──────── INPUT DATA ────────

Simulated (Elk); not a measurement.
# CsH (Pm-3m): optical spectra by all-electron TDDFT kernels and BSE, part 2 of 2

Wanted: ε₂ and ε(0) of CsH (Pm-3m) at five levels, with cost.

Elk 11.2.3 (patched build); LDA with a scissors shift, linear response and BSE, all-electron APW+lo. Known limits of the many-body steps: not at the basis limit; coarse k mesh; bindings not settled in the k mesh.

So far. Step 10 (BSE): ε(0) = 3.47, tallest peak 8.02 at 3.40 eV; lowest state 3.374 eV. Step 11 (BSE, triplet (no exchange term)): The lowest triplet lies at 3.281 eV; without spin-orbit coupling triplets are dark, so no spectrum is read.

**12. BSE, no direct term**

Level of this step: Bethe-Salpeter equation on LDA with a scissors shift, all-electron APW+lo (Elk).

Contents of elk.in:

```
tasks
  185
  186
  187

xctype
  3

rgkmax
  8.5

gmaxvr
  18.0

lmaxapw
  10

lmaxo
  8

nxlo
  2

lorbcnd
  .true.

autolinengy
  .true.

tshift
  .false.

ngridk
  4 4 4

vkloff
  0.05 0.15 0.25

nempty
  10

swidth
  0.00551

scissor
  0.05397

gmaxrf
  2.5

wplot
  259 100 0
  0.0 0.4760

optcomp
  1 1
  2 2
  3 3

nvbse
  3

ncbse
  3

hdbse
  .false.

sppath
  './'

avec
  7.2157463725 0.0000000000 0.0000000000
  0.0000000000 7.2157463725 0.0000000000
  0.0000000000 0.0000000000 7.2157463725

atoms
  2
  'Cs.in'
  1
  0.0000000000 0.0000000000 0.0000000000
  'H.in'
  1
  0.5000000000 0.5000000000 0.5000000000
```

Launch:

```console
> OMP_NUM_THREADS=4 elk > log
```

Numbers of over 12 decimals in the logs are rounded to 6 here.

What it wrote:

────────

WORK REQUEST
Retype, exactly and in full, the listing from its first line to the one holding "Wanted: ε₂ and", both included.

ANSWER BOX
Simulated (Elk); not a measurement.
# CsH (Pm-3m): optical spectra by all-electron TDDFT kernels and BSE, part 2 of 2

Wanted: ε₂ and ε(0) of CsH (Pm-3m) at five levels, with cost.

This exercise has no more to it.